══════════════════════════════

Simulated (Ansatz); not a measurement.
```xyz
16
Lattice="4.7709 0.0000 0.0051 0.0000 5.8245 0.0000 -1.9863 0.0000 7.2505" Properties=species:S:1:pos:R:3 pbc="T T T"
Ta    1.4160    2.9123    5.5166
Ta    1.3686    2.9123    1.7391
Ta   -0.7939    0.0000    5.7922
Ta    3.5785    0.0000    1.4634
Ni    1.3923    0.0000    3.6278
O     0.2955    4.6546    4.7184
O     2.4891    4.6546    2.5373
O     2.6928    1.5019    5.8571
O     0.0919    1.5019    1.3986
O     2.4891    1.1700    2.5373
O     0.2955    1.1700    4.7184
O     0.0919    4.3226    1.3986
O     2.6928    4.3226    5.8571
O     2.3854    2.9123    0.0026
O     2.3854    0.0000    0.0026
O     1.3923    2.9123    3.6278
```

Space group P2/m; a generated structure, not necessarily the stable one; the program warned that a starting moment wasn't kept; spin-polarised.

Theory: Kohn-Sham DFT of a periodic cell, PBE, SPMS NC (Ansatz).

══════════════════════════════

- **Brief**: Take the lines from the first line of the listing to the line containing "Space group P2/m;". Please print them exactly, ends included, with nothing else.

- **Expected answer**:
Simulated (Ansatz); not a measurement.
```xyz
16
Lattice="4.7709 0.0000 0.0051 0.0000 5.8245 0.0000 -1.9863 0.0000 7.2505" Properties=species:S:1:pos:R:3 pbc="T T T"
Ta    1.4160    2.9123    5.5166
Ta    1.3686    2.9123    1.7391
Ta   -0.7939    0.0000    5.7922
Ta    3.5785    0.0000    1.4634
Ni    1.3923    0.0000    3.6278
O     0.2955    4.6546    4.7184
O     2.4891    4.6546    2.5373
O     2.6928    1.5019    5.8571
O     0.0919    1.5019    1.3986
O     2.4891    1.1700    2.5373
O     0.2955    1.1700    4.7184
O     0.0919    4.3226    1.3986
O     2.6928    4.3226    5.8571
O     2.3854    2.9123    0.0026
O     2.3854    0.0000    0.0026
O     1.3923    2.9123    3.6278
```

Space group P2/m; a generated structure, not necessarily the stable one; the program warned that a starting moment wasn't kept; spin-polarised.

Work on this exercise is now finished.